• _Work item_
Print the records below word for word, beginning with the first line and ending once the line containing "This is a trial" is printed.

• _Data records_
********

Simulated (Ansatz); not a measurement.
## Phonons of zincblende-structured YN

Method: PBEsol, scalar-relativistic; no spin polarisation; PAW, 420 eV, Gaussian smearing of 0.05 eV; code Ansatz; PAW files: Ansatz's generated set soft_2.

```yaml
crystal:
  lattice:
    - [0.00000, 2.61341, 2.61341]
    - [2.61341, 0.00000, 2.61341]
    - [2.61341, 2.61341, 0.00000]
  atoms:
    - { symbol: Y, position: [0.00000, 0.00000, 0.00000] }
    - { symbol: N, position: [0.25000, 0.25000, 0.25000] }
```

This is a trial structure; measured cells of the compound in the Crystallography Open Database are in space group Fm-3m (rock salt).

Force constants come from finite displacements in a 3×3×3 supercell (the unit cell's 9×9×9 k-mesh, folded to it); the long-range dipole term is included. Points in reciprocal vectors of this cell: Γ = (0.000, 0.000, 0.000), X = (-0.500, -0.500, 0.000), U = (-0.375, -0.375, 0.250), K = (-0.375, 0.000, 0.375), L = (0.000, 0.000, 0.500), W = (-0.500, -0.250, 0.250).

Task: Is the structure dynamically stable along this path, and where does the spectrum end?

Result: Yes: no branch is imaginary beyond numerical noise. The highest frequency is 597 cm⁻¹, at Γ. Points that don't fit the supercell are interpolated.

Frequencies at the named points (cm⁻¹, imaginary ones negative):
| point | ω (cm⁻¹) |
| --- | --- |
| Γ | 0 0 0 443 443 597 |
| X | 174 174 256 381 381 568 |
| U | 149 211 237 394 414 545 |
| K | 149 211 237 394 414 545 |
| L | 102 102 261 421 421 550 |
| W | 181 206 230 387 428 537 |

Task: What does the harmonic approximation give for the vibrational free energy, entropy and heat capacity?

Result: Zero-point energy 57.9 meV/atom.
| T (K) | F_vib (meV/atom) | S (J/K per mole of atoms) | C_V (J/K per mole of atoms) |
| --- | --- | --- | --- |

********

• _Answer area_
Simulated (Ansatz); not a measurement.
## Phonons of zincblende-structured YN

Method: PBEsol, scalar-relativistic; no spin polarisation; PAW, 420 eV, Gaussian smearing of 0.05 eV; code Ansatz; PAW files: Ansatz's generated set soft_2.

```yaml
crystal:
  lattice:
    - [0.00000, 2.61341, 2.61341]
    - [2.61341, 0.00000, 2.61341]
    - [2.61341, 2.61341, 0.00000]
  atoms:
    - { symbol: Y, position: [0.00000, 0.00000, 0.00000] }
    - { symbol: N, position: [0.25000, 0.25000, 0.25000] }
```

This is a trial structure; measured cells of the compound in the Crystallography Open Database are in space group Fm-3m (rock salt).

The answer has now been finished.